Work item ▸
Each record has to be repeated exactly as given.

Dataset extract Start Marker
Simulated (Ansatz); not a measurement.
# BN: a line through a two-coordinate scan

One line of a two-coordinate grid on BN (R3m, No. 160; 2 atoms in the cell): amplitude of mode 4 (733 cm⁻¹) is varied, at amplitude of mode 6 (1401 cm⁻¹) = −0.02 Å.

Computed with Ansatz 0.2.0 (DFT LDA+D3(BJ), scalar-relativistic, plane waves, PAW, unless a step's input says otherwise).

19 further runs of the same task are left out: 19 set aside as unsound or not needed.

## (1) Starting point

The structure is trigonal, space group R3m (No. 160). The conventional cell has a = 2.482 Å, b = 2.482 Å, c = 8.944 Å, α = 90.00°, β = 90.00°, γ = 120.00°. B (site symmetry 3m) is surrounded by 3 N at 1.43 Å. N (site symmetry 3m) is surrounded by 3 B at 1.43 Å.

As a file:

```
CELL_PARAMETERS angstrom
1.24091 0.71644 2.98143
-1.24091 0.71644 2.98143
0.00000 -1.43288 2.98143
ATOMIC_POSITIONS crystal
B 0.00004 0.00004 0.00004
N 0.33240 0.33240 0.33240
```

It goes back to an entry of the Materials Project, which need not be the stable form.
Dataset extract End Marker

Expected answer ▸
Simulated (Ansatz); not a measurement.
# BN: a line through a two-coordinate scan

One line of a two-coordinate grid on BN (R3m, No. 160; 2 atoms in the cell): amplitude of mode 4 (733 cm⁻¹) is varied, at amplitude of mode 6 (1401 cm⁻¹) = −0.02 Å.

Computed with Ansatz 0.2.0 (DFT LDA+D3(BJ), scalar-relativistic, plane waves, PAW, unless a step's input says otherwise).

19 further runs of the same task are left out: 19 set aside as unsound or not needed.

## (1) Starting point

The structure is trigonal, space group R3m (No. 160). The conventional cell has a = 2.482 Å, b = 2.482 Å, c = 8.944 Å, α = 90.00°, β = 90.00°, γ = 120.00°. B (site symmetry 3m) is surrounded by 3 N at 1.43 Å. N (site symmetry 3m) is surrounded by 3 B at 1.43 Å.

As a file:

```
CELL_PARAMETERS angstrom
1.24091 0.71644 2.98143
-1.24091 0.71644 2.98143
0.00000 -1.43288 2.98143
ATOMIC_POSITIONS crystal
B 0.00004 0.00004 0.00004
N 0.33240 0.33240 0.33240
```

It goes back to an entry of the Materials Project, which need not be the stable form.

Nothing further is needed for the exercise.